*** Opening of Dataset records ***

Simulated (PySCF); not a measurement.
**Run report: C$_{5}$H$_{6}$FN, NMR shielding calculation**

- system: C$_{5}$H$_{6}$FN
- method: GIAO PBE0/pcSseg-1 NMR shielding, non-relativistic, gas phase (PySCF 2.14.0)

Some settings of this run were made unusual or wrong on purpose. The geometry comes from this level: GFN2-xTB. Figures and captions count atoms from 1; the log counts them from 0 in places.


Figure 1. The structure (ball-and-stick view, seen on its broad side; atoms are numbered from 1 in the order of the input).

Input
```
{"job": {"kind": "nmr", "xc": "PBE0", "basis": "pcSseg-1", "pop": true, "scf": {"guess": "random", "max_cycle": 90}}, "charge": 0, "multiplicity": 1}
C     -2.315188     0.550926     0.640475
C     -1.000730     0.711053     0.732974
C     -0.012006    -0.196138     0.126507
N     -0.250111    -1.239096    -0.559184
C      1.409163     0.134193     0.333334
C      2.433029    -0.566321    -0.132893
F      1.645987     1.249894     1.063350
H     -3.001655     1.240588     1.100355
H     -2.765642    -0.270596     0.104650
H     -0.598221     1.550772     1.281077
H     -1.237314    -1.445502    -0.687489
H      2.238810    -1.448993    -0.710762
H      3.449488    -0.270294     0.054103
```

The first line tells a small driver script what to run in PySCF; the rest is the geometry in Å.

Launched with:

*** Close of Dataset records ***

**Work request**
Write the entries out again exactly.

**Exercise output**
Simulated (PySCF); not a measurement.
**Run report: C$_{5}$H$_{6}$FN, NMR shielding calculation**

- system: C$_{5}$H$_{6}$FN
- method: GIAO PBE0/pcSseg-1 NMR shielding, non-relativistic, gas phase (PySCF 2.14.0)

Some settings of this run were made unusual or wrong on purpose. The geometry comes from this level: GFN2-xTB. Figures and captions count atoms from 1; the log counts them from 0 in places.


Figure 1. The structure (ball-and-stick view, seen on its broad side; atoms are numbered from 1 in the order of the input).

Input
```
{"job": {"kind": "nmr", "xc": "PBE0", "basis": "pcSseg-1", "pop": true, "scf": {"guess": "random", "max_cycle": 90}}, "charge": 0, "multiplicity": 1}
C     -2.315188     0.550926     0.640475
C     -1.000730     0.711053     0.732974
C     -0.012006    -0.196138     0.126507
N     -0.250111    -1.239096    -0.559184
C      1.409163     0.134193     0.333334
C      2.433029    -0.566321    -0.132893
F      1.645987     1.249894     1.063350
H     -3.001655     1.240588     1.100355
H     -2.765642    -0.270596     0.104650
H     -0.598221     1.550772     1.281077
H     -1.237314    -1.445502    -0.687489
H      2.238810    -1.448993    -0.710762
H      3.449488    -0.270294     0.054103
```

The first line tells a small driver script what to run in PySCF; the rest is the geometry in Å.

Launched with:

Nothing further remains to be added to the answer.